__TASK ITEM__
Up to and including the line with "Ansatz 0.2.0; DFT", repeat every line of the listing exactly, beginning at the first.

__STORED DATA__
•••

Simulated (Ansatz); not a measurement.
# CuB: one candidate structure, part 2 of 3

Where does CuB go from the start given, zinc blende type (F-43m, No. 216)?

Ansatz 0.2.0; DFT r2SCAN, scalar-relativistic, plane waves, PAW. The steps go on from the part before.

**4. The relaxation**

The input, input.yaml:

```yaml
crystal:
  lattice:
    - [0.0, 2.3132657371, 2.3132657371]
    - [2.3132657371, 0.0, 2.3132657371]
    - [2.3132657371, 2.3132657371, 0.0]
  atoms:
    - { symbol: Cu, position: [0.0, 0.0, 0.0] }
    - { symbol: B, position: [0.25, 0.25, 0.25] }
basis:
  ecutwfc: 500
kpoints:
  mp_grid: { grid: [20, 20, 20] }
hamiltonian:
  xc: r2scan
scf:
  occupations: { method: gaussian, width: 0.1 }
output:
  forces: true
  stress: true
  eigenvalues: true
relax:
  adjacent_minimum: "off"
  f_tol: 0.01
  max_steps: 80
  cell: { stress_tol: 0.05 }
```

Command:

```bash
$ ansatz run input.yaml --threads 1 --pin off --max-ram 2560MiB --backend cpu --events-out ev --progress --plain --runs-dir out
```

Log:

•••

__RESPONSE AREA__
Simulated (Ansatz); not a measurement.
# CuB: one candidate structure, part 2 of 3

Where does CuB go from the start given, zinc blende type (F-43m, No. 216)?

Ansatz 0.2.0; DFT r2SCAN, scalar-relativistic, plane waves, PAW. The steps go on from the part before.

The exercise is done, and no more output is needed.